--

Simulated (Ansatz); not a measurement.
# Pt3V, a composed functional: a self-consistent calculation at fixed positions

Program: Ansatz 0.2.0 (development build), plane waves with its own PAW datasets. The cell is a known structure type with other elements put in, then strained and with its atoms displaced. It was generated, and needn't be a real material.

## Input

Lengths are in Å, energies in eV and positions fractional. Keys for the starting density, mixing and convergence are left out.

--

■ **REQUIRED ACTION**: Please retype each entry above exactly as it is written.

■ **EXERCISE SOLUTION**:
Simulated (Ansatz); not a measurement.
# Pt3V, a composed functional: a self-consistent calculation at fixed positions

Program: Ansatz 0.2.0 (development build), plane waves with its own PAW datasets. The cell is a known structure type with other elements put in, then strained and with its atoms displaced. It was generated, and needn't be a real material.

## Input

Lengths are in Å, energies in eV and positions fractional. Keys for the starting density, mixing and convergence are left out.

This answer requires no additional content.